▶ [Activity]:
Return the data below exactly, stopping after the line with "So far. Step".

-.-.-

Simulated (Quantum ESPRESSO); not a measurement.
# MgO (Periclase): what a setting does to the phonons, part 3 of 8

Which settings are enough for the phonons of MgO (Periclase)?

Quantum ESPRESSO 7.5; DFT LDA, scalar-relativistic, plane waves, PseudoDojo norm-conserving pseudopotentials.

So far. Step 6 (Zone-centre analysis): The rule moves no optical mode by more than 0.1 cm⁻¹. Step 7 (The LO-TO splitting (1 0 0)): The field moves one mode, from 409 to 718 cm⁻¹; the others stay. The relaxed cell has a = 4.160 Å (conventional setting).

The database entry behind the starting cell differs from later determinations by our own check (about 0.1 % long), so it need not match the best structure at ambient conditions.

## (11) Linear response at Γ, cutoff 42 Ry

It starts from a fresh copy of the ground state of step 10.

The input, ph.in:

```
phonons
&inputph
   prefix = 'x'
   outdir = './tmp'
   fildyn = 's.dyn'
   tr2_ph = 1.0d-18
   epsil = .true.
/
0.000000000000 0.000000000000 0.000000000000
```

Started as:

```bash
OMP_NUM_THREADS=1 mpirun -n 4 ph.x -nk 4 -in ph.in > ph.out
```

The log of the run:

-.-.-

▶ [Answer section]:
Simulated (Quantum ESPRESSO); not a measurement.
# MgO (Periclase): what a setting does to the phonons, part 3 of 8

Which settings are enough for the phonons of MgO (Periclase)?

Quantum ESPRESSO 7.5; DFT LDA, scalar-relativistic, plane waves, PseudoDojo norm-conserving pseudopotentials.

So far. Step 6 (Zone-centre analysis): The rule moves no optical mode by more than 0.1 cm⁻¹. Step 7 (The LO-TO splitting (1 0 0)): The field moves one mode, from 409 to 718 cm⁻¹; the others stay. The relaxed cell has a = 4.160 Å (conventional setting).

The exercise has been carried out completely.